[RAW DATA]
- - -

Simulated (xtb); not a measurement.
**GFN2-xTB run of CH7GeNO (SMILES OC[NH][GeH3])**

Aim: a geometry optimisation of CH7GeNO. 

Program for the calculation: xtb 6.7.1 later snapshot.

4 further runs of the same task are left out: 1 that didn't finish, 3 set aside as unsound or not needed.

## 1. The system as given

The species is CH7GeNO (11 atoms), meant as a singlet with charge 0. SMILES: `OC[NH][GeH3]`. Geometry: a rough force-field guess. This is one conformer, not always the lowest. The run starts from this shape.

- - -

[ASSIGNED TASK]
All of the records above must be reproduced exactly.

[RESPONSE BOX]
Simulated (xtb); not a measurement.
**GFN2-xTB run of CH7GeNO (SMILES OC[NH][GeH3])**

Aim: a geometry optimisation of CH7GeNO. 

Program for the calculation: xtb 6.7.1 later snapshot.

4 further runs of the same task are left out: 1 that didn't finish, 3 set aside as unsound or not needed.

## 1. The system as given

The species is CH7GeNO (11 atoms), meant as a singlet with charge 0. SMILES: `OC[NH][GeH3]`. Geometry: a rough force-field guess. This is one conformer, not always the lowest. The run starts from this shape.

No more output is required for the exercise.